**Brief:** Repeat only the stretch of lines below that runs from the line with "The self-energy is" through the line with "This step: G0W0", unaltered.

* * * *

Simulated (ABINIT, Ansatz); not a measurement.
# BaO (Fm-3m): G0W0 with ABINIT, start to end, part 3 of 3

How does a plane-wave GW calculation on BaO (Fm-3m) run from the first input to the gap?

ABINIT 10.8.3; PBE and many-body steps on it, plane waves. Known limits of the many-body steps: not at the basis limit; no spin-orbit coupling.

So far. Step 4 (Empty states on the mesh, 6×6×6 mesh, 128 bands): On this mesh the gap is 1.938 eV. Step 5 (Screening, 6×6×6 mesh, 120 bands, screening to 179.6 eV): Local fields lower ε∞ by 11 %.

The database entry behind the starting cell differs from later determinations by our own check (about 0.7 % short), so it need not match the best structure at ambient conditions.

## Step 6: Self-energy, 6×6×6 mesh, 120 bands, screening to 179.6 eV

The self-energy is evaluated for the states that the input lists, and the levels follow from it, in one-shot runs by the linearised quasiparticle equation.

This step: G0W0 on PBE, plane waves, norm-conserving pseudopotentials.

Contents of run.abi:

* * * *

**Written answer:**
The self-energy is evaluated for the states that the input lists, and the levels follow from it, in one-shot runs by the linearised quasiparticle equation.

This step: G0W0 on PBE, plane waves, norm-conserving pseudopotentials.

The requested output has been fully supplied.